• [WORK REQUEST]:
Extract the lines from the first line of the records below through the line containing "Property | Result |", inclusive, and reproduce them exactly as written.

• [RECORDED DATA]:
--------------------------------------------------

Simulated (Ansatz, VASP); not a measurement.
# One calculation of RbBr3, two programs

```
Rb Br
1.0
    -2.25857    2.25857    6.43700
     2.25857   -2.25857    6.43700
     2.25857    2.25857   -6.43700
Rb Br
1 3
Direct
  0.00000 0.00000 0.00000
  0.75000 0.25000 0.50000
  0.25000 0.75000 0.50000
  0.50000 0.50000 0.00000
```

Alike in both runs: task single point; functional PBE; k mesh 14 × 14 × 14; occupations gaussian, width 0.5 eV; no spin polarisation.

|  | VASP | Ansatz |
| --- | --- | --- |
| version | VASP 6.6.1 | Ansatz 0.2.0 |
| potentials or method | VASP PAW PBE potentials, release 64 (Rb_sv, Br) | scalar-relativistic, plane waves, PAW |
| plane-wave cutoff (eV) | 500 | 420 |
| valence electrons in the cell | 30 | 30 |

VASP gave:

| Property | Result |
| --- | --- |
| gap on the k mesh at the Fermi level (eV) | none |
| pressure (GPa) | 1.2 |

--------------------------------------------------

• [EXERCISE RESULT]:
Simulated (Ansatz, VASP); not a measurement.
# One calculation of RbBr3, two programs

```
Rb Br
1.0
    -2.25857    2.25857    6.43700
     2.25857   -2.25857    6.43700
     2.25857    2.25857   -6.43700
Rb Br
1 3
Direct
  0.00000 0.00000 0.00000
  0.75000 0.25000 0.50000
  0.25000 0.75000 0.50000
  0.50000 0.50000 0.00000
```

Alike in both runs: task single point; functional PBE; k mesh 14 × 14 × 14; occupations gaussian, width 0.5 eV; no spin polarisation.

|  | VASP | Ansatz |
| --- | --- | --- |
| version | VASP 6.6.1 | Ansatz 0.2.0 |
| potentials or method | VASP PAW PBE potentials, release 64 (Rb_sv, Br) | scalar-relativistic, plane waves, PAW |
| plane-wave cutoff (eV) | 500 | 420 |
| valence electrons in the cell | 30 | 30 |

VASP gave:

| Property | Result |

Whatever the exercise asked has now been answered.